▬▬▬▬▬▬▬▬▬▬
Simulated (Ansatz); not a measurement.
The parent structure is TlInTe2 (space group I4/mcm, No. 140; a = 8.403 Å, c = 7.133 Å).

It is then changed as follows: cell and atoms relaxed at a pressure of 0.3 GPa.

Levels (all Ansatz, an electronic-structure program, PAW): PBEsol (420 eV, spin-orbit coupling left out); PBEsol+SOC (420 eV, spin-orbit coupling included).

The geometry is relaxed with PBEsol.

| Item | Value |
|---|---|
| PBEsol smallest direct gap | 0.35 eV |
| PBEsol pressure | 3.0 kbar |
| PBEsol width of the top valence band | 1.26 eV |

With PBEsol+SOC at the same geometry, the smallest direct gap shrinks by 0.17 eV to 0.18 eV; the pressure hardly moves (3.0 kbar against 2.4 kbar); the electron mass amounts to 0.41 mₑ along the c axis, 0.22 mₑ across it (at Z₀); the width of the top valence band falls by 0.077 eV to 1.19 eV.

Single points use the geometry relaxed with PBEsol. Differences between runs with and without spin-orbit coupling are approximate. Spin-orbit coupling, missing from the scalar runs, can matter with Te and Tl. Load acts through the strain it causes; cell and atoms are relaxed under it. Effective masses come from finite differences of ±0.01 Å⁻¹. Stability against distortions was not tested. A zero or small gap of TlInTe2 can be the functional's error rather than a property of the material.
▬▬▬▬▬▬▬▬▬▬

> _Work item_: Starting with the first line of the data above, copy each line exactly until you reach the line with "With PBEsol+SOC at"; include that line as well.

> _Worked solution_:
Simulated (Ansatz); not a measurement.
The parent structure is TlInTe2 (space group I4/mcm, No. 140; a = 8.403 Å, c = 7.133 Å).

It is then changed as follows: cell and atoms relaxed at a pressure of 0.3 GPa.

Levels (all Ansatz, an electronic-structure program, PAW): PBEsol (420 eV, spin-orbit coupling left out); PBEsol+SOC (420 eV, spin-orbit coupling included).

The geometry is relaxed with PBEsol.

| Item | Value |
|---|---|
| PBEsol smallest direct gap | 0.35 eV |
| PBEsol pressure | 3.0 kbar |
| PBEsol width of the top valence band | 1.26 eV |

With PBEsol+SOC at the same geometry, the smallest direct gap shrinks by 0.17 eV to 0.18 eV; the pressure hardly moves (3.0 kbar against 2.4 kbar); the electron mass amounts to 0.41 mₑ along the c axis, 0.22 mₑ across it (at Z₀); the width of the top valence band falls by 0.077 eV to 1.19 eV.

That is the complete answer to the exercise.